→ RECORDS SHOWN:
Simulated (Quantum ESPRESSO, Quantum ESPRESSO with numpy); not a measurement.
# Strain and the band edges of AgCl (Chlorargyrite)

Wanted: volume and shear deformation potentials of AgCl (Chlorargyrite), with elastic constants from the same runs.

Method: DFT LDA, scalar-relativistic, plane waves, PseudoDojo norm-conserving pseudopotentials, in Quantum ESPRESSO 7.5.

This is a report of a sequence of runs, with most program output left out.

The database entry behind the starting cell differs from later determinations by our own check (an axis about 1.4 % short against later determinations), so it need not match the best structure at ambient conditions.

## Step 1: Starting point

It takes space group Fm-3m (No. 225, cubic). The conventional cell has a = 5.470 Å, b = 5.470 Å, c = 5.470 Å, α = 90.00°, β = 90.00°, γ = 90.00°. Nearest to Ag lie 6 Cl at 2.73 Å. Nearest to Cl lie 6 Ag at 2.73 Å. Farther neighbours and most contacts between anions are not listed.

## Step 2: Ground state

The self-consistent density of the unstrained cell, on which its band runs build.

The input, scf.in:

→ REQUIRED ACTION: No line may be left out; the records are to be transcribed in full.

→ EXERCISE OUTPUT:
Simulated (Quantum ESPRESSO, Quantum ESPRESSO with numpy); not a measurement.
# Strain and the band edges of AgCl (Chlorargyrite)

Wanted: volume and shear deformation potentials of AgCl (Chlorargyrite), with elastic constants from the same runs.

Method: DFT LDA, scalar-relativistic, plane waves, PseudoDojo norm-conserving pseudopotentials, in Quantum ESPRESSO 7.5.

This is a report of a sequence of runs, with most program output left out.

The database entry behind the starting cell differs from later determinations by our own check (an axis about 1.4 % short against later determinations), so it need not match the best structure at ambient conditions.

## Step 1: Starting point

It takes space group Fm-3m (No. 225, cubic). The conventional cell has a = 5.470 Å, b = 5.470 Å, c = 5.470 Å, α = 90.00°, β = 90.00°, γ = 90.00°. Nearest to Ag lie 6 Cl at 2.73 Å. Nearest to Cl lie 6 Ag at 2.73 Å. Farther neighbours and most contacts between anions are not listed.

## Step 2: Ground state

The self-consistent density of the unstrained cell, on which its band runs build.

The input, scf.in:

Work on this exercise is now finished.